## Extracted entries
'''
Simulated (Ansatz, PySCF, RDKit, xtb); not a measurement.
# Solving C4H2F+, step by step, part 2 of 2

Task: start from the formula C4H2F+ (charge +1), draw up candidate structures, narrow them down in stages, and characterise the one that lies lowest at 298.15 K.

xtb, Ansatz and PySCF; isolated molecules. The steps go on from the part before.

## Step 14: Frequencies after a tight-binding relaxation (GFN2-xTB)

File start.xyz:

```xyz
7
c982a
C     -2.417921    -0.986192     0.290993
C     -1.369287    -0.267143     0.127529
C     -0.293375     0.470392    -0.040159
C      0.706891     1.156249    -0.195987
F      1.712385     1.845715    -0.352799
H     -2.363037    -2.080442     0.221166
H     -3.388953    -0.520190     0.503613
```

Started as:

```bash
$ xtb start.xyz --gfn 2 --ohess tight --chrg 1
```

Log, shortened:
'''

## Work request
The entire listing has to be written out again exactly.

## Written response
Simulated (Ansatz, PySCF, RDKit, xtb); not a measurement.
# Solving C4H2F+, step by step, part 2 of 2

Task: start from the formula C4H2F+ (charge +1), draw up candidate structures, narrow them down in stages, and characterise the one that lies lowest at 298.15 K.

xtb, Ansatz and PySCF; isolated molecules. The steps go on from the part before.

## Step 14: Frequencies after a tight-binding relaxation (GFN2-xTB)

File start.xyz:

```xyz
7
c982a
C     -2.417921    -0.986192     0.290993
C     -1.369287    -0.267143     0.127529
C     -0.293375     0.470392    -0.040159
C      0.706891     1.156249    -0.195987
F      1.712385     1.845715    -0.352799
H     -2.363037    -2.080442     0.221166
H     -3.388953    -0.520190     0.503613
```

Started as:

```bash
$ xtb start.xyz --gfn 2 --ohess tight --chrg 1
```

Log, shortened:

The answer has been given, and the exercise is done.